## Assignment
An exact copy of all the data below is needed.

## Entries supplied
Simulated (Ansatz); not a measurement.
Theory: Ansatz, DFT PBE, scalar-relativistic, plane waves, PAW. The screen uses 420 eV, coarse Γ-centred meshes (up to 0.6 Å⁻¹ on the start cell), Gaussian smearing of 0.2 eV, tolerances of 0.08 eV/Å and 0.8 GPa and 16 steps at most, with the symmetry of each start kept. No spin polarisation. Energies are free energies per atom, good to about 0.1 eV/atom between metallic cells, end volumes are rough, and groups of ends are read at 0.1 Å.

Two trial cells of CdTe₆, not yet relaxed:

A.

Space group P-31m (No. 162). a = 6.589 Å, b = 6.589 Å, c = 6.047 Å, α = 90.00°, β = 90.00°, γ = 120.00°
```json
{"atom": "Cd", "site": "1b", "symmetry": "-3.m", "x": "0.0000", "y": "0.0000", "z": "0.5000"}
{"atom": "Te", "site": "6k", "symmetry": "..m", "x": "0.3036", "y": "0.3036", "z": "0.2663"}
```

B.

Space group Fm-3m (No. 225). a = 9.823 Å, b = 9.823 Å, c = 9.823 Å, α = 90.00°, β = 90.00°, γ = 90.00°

## Task answer
Simulated (Ansatz); not a measurement.
Theory: Ansatz, DFT PBE, scalar-relativistic, plane waves, PAW. The screen uses 420 eV, coarse Γ-centred meshes (up to 0.6 Å⁻¹ on the start cell), Gaussian smearing of 0.2 eV, tolerances of 0.08 eV/Å and 0.8 GPa and 16 steps at most, with the symmetry of each start kept. No spin polarisation. Energies are free energies per atom, good to about 0.1 eV/atom between metallic cells, end volumes are rough, and groups of ends are read at 0.1 Å.

Two trial cells of CdTe₆, not yet relaxed:

A.

Space group P-31m (No. 162). a = 6.589 Å, b = 6.589 Å, c = 6.047 Å, α = 90.00°, β = 90.00°, γ = 120.00°
```json
{"atom": "Cd", "site": "1b", "symmetry": "-3.m", "x": "0.0000", "y": "0.0000", "z": "0.5000"}
{"atom": "Te", "site": "6k", "symmetry": "..m", "x": "0.3036", "y": "0.3036", "z": "0.2663"}
```

B.

Space group Fm-3m (No. 225). a = 9.823 Å, b = 9.823 Å, c = 9.823 Å, α = 90.00°, β = 90.00°, γ = 90.00°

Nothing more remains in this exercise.